§ **Work instruction**
Below is a listing from which only part is wanted; return exactly the lines from the one with "### 6. G0W0@PBE, 2×2×4" up to and including the one with "G0W0 replaces the".

§ **Extracted data**
-- -- --
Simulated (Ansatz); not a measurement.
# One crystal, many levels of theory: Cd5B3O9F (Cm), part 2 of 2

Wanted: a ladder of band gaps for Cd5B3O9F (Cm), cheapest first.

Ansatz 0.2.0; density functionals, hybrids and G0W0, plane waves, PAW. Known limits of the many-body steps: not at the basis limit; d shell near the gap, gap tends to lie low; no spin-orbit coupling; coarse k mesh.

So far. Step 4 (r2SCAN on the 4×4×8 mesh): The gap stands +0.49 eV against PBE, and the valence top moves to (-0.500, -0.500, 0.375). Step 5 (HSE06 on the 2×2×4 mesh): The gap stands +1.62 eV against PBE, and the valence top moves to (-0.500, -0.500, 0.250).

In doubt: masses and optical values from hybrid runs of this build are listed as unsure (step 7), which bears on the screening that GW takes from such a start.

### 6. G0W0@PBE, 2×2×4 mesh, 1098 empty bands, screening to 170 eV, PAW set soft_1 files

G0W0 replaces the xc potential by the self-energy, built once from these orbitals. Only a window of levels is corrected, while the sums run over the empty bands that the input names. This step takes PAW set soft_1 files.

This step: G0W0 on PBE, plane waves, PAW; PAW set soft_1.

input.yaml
-- -- --

§ **Task response**
### 6. G0W0@PBE, 2×2×4 mesh, 1098 empty bands, screening to 170 eV, PAW set soft_1 files

G0W0 replaces the xc potential by the self-energy, built once from these orbitals. Only a window of levels is corrected, while the sums run over the empty bands that the input names. This step takes PAW set soft_1 files.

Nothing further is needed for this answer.